Task item => Copy out all of the data that follows, exactly as it appears.

Given data =>
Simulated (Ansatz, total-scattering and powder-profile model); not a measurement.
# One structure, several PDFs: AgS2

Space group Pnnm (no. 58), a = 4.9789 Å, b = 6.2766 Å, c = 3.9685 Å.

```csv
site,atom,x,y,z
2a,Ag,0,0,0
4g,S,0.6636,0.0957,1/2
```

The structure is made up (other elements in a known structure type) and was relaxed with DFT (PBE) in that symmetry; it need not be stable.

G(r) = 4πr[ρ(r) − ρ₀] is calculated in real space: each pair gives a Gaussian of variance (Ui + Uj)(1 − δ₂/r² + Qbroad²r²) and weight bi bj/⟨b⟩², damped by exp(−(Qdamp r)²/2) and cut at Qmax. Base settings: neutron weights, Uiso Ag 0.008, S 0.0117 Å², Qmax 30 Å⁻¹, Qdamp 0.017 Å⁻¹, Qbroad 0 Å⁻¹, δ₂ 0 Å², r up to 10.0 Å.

Written solution =>
Simulated (Ansatz, total-scattering and powder-profile model); not a measurement.
# One structure, several PDFs: AgS2

Space group Pnnm (no. 58), a = 4.9789 Å, b = 6.2766 Å, c = 3.9685 Å.

```csv
site,atom,x,y,z
2a,Ag,0,0,0
4g,S,0.6636,0.0957,1/2
```

The structure is made up (other elements in a known structure type) and was relaxed with DFT (PBE) in that symmetry; it need not be stable.

G(r) = 4πr[ρ(r) − ρ₀] is calculated in real space: each pair gives a Gaussian of variance (Ui + Uj)(1 − δ₂/r² + Qbroad²r²) and weight bi bj/⟨b⟩², damped by exp(−(Qdamp r)²/2) and cut at Qmax. Base settings: neutron weights, Uiso Ag 0.008, S 0.0117 Å², Qmax 30 Å⁻¹, Qdamp 0.017 Å⁻¹, Qbroad 0 Å⁻¹, δ₂ 0 Å², r up to 10.0 Å.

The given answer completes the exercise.